━━━━━ SUPPLIED MATERIAL

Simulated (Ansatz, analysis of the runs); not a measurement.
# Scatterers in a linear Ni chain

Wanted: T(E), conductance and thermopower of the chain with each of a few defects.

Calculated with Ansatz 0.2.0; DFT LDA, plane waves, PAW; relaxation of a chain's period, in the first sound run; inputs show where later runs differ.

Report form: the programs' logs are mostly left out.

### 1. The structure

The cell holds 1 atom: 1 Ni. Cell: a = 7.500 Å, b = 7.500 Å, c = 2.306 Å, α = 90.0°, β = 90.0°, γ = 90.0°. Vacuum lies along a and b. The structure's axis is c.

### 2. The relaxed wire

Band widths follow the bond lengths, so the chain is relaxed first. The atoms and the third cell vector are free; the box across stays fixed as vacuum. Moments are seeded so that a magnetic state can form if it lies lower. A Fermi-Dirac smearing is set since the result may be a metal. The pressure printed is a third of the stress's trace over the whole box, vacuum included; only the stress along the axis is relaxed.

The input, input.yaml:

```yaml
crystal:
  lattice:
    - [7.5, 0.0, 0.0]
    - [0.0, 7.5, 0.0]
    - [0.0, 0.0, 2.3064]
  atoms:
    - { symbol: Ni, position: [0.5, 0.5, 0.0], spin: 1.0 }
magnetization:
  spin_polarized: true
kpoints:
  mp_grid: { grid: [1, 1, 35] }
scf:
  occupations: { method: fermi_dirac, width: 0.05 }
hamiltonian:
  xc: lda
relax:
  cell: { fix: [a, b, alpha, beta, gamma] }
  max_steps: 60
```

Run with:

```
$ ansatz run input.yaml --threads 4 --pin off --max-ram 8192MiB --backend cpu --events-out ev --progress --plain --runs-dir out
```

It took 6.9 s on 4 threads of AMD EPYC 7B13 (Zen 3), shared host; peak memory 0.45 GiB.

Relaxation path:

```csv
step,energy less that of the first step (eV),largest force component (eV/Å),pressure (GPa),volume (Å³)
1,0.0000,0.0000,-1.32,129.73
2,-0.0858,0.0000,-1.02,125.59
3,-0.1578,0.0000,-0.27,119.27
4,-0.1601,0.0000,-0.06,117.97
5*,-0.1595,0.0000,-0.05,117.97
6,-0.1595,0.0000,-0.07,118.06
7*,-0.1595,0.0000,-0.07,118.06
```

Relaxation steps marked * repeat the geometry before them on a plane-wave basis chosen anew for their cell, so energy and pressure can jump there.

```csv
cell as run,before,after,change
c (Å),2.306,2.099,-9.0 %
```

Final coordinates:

━━━━━━━━━━

- [TASK ITEM]:
Lines wanted from the listing above: the line with "The cell holds" up to and including the line with "### 2. The relaxed wire". Please write them out exactly, adding nothing else.

- [EXERCISE RESULT]:
The cell holds 1 atom: 1 Ni. Cell: a = 7.500 Å, b = 7.500 Å, c = 2.306 Å, α = 90.0°, β = 90.0°, γ = 90.0°. Vacuum lies along a and b. The structure's axis is c.

### 2. The relaxed wire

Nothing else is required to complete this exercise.